▸ **Extracted information**
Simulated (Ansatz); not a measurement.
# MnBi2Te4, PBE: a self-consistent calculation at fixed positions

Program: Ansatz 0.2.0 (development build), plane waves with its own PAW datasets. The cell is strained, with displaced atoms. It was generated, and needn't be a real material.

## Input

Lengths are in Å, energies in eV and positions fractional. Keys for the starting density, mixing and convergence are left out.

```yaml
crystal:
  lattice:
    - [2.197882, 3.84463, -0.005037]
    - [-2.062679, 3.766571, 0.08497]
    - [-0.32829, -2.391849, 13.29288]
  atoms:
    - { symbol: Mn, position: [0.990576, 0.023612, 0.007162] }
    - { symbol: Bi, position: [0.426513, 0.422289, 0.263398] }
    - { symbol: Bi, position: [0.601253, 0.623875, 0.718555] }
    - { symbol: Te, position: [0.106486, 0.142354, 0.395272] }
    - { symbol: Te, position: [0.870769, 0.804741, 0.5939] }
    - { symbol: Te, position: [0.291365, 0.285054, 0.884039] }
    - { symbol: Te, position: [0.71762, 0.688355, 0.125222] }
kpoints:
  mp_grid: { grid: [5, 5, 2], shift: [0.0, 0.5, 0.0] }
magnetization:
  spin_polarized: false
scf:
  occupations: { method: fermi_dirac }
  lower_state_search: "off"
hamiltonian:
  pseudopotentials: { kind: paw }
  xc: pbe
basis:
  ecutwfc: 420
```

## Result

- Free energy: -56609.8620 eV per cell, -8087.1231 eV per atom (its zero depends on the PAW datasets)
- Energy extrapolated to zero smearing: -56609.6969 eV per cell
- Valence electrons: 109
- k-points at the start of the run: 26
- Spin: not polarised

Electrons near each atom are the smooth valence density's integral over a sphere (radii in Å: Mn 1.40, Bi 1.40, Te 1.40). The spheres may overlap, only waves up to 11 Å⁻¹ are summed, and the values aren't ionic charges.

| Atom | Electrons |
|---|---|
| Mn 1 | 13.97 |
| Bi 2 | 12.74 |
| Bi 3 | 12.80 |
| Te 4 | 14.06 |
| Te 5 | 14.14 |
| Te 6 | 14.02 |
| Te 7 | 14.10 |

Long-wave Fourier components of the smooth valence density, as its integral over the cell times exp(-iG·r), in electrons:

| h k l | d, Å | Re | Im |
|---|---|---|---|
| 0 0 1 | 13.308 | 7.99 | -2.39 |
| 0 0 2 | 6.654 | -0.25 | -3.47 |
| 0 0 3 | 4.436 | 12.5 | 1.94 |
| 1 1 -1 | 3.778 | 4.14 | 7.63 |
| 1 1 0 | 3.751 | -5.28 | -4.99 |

▸ **Work item**
In the data above, find the line that contains "- Spin: not polarised", then reproduce exactly every line from the first line through that line.

▸ **Exercise answer**
Simulated (Ansatz); not a measurement.
# MnBi2Te4, PBE: a self-consistent calculation at fixed positions

Program: Ansatz 0.2.0 (development build), plane waves with its own PAW datasets. The cell is strained, with displaced atoms. It was generated, and needn't be a real material.

## Input

Lengths are in Å, energies in eV and positions fractional. Keys for the starting density, mixing and convergence are left out.

```yaml
crystal:
  lattice:
    - [2.197882, 3.84463, -0.005037]
    - [-2.062679, 3.766571, 0.08497]
    - [-0.32829, -2.391849, 13.29288]
  atoms:
    - { symbol: Mn, position: [0.990576, 0.023612, 0.007162] }
    - { symbol: Bi, position: [0.426513, 0.422289, 0.263398] }
    - { symbol: Bi, position: [0.601253, 0.623875, 0.718555] }
    - { symbol: Te, position: [0.106486, 0.142354, 0.395272] }
    - { symbol: Te, position: [0.870769, 0.804741, 0.5939] }
    - { symbol: Te, position: [0.291365, 0.285054, 0.884039] }
    - { symbol: Te, position: [0.71762, 0.688355, 0.125222] }
kpoints:
  mp_grid: { grid: [5, 5, 2], shift: [0.0, 0.5, 0.0] }
magnetization:
  spin_polarized: false
scf:
  occupations: { method: fermi_dirac }
  lower_state_search: "off"
hamiltonian:
  pseudopotentials: { kind: paw }
  xc: pbe
basis:
  ecutwfc: 420
```

## Result

- Free energy: -56609.8620 eV per cell, -8087.1231 eV per atom (its zero depends on the PAW datasets)
- Energy extrapolated to zero smearing: -56609.6969 eV per cell
- Valence electrons: 109
- k-points at the start of the run: 26
- Spin: not polarised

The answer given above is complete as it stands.